- _STUDY MATERIAL_:
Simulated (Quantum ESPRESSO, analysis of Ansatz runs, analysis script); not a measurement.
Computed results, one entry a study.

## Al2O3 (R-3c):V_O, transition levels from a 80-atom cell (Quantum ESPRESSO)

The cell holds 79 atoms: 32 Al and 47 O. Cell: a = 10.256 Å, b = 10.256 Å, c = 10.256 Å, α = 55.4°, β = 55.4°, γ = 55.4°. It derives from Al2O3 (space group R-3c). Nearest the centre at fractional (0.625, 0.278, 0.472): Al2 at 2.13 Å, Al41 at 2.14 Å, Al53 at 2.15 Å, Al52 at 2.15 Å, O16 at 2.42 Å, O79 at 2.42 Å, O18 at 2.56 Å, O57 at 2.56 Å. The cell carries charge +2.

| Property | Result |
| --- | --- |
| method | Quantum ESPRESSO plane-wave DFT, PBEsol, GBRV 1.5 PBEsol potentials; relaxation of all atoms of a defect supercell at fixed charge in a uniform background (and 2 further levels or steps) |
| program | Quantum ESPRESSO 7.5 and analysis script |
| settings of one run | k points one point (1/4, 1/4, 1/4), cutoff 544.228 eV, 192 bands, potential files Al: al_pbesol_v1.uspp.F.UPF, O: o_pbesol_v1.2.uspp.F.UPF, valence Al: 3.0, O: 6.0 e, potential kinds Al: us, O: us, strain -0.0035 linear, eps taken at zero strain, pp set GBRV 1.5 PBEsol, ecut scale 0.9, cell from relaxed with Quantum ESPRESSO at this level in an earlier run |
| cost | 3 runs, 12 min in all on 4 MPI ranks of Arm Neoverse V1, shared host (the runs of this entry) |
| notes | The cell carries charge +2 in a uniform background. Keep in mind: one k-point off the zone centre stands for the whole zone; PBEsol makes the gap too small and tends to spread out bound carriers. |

- _WORK ORDER_: Word for word, restate the lines of the listing above starting at the line with "Property | Result |" and ending at the line with "analysis script |", and nothing outside them.

- _WRITTEN REPLY_:
| Property | Result |
| --- | --- |
| method | Quantum ESPRESSO plane-wave DFT, PBEsol, GBRV 1.5 PBEsol potentials; relaxation of all atoms of a defect supercell at fixed charge in a uniform background (and 2 further levels or steps) |
| program | Quantum ESPRESSO 7.5 and analysis script |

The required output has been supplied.